INFORMATION SHOWN
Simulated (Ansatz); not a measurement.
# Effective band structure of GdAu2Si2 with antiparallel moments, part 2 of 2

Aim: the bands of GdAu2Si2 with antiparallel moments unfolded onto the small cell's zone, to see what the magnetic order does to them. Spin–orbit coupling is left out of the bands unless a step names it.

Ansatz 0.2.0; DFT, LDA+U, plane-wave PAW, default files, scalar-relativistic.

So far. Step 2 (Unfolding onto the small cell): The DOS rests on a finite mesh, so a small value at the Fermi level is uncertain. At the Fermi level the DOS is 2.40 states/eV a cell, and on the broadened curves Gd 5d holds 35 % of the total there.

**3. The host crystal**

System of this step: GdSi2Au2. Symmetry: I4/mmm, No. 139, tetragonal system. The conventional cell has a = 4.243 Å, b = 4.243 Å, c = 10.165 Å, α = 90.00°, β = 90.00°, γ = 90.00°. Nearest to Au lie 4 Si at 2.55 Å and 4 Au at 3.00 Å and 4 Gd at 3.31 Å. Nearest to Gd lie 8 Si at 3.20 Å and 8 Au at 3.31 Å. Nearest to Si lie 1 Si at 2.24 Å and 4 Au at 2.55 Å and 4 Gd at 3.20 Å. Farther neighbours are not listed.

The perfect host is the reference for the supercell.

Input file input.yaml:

TASK ITEM
Beginning at the top of the data, please return every line until and including the line containing "Ansatz 0.2.0; DFT, LDA+U, plane-wave", copied exactly, and nothing past it.

TASK ANSWER
Simulated (Ansatz); not a measurement.
# Effective band structure of GdAu2Si2 with antiparallel moments, part 2 of 2

Aim: the bands of GdAu2Si2 with antiparallel moments unfolded onto the small cell's zone, to see what the magnetic order does to them. Spin–orbit coupling is left out of the bands unless a step names it.

Ansatz 0.2.0; DFT, LDA+U, plane-wave PAW, default files, scalar-relativistic.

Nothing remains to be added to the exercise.